#####

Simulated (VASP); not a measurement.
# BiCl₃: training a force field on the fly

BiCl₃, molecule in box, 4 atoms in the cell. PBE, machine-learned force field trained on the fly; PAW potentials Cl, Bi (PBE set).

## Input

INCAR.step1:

#####

ASSIGNED TASK:
Write the whole of the data out again exactly as it stands.

RESPONSE:
Simulated (VASP); not a measurement.
# BiCl₃: training a force field on the fly

BiCl₃, molecule in box, 4 atoms in the cell. PBE, machine-learned force field trained on the fly; PAW potentials Cl, Bi (PBE set).

## Input

INCAR.step1:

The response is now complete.